# Activity:
Restate word for word the lines of the material below, from the line with "A relaxation of" to the line with "### Describe the change and its energy.", both lines included, and no others.

# Data excerpts:
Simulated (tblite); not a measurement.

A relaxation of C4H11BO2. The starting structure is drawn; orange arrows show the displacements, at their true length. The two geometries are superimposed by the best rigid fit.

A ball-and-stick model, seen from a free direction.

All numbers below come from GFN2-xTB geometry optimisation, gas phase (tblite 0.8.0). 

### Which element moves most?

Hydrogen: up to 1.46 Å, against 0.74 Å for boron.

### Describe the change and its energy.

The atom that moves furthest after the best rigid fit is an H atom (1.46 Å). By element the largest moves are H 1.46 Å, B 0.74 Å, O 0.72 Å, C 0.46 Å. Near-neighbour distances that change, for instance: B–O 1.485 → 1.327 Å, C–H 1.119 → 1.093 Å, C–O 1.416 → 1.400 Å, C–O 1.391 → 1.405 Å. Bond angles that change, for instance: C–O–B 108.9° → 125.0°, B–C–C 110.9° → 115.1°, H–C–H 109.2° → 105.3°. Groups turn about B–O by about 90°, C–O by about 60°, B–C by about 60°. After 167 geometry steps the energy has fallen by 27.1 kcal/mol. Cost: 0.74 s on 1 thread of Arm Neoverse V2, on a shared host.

# Exercise output:
A relaxation of C4H11BO2. The starting structure is drawn; orange arrows show the displacements, at their true length. The two geometries are superimposed by the best rigid fit.

A ball-and-stick model, seen from a free direction.

All numbers below come from GFN2-xTB geometry optimisation, gas phase (tblite 0.8.0). 

### Which element moves most?

Hydrogen: up to 1.46 Å, against 0.74 Å for boron.

### Describe the change and its energy.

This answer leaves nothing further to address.